** Opening Given information block **

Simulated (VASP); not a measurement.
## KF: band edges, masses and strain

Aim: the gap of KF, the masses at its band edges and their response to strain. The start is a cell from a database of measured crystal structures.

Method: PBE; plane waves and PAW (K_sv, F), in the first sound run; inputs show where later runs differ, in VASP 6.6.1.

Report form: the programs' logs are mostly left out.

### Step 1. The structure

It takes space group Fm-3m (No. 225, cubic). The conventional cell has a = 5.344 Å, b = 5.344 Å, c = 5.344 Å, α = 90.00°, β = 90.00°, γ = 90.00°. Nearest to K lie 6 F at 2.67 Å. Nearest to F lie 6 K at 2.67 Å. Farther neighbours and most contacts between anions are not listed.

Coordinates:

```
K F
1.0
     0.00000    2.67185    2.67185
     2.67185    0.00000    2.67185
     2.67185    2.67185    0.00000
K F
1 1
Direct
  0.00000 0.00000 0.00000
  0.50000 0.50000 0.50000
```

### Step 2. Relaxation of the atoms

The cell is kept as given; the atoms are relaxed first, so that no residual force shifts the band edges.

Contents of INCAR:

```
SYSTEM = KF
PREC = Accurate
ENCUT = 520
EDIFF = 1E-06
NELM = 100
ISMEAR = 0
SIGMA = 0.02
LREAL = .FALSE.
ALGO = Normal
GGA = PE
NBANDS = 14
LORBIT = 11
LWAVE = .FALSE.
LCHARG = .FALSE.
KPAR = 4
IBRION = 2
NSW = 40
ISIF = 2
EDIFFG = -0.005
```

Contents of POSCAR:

** Closing Given information block **

> [Activity] Make an exact copy of the records.

> [Reply]
Simulated (VASP); not a measurement.
## KF: band edges, masses and strain

Aim: the gap of KF, the masses at its band edges and their response to strain. The start is a cell from a database of measured crystal structures.

Method: PBE; plane waves and PAW (K_sv, F), in the first sound run; inputs show where later runs differ, in VASP 6.6.1.

Report form: the programs' logs are mostly left out.

### Step 1. The structure

It takes space group Fm-3m (No. 225, cubic). The conventional cell has a = 5.344 Å, b = 5.344 Å, c = 5.344 Å, α = 90.00°, β = 90.00°, γ = 90.00°. Nearest to K lie 6 F at 2.67 Å. Nearest to F lie 6 K at 2.67 Å. Farther neighbours and most contacts between anions are not listed.

Coordinates:

```
K F
1.0
     0.00000    2.67185    2.67185
     2.67185    0.00000    2.67185
     2.67185    2.67185    0.00000
K F
1 1
Direct
  0.00000 0.00000 0.00000
  0.50000 0.50000 0.50000
```

### Step 2. Relaxation of the atoms

The cell is kept as given; the atoms are relaxed first, so that no residual force shifts the band edges.

Contents of INCAR:

```
SYSTEM = KF
PREC = Accurate
ENCUT = 520
EDIFF = 1E-06
NELM = 100
ISMEAR = 0
SIGMA = 0.02
LREAL = .FALSE.
ALGO = Normal
GGA = PE
NBANDS = 14
LORBIT = 11
LWAVE = .FALSE.
LCHARG = .FALSE.
KPAR = 4
IBRION = 2
NSW = 40
ISIF = 2
EDIFFG = -0.005
```

Contents of POSCAR:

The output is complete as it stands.